——————————

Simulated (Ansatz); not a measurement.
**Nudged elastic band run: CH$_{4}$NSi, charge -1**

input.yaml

——————————

The entire listing has to be written out again exactly.

**Task response:**
Simulated (Ansatz); not a measurement.
**Nudged elastic band run: CH$_{4}$NSi, charge -1**

input.yaml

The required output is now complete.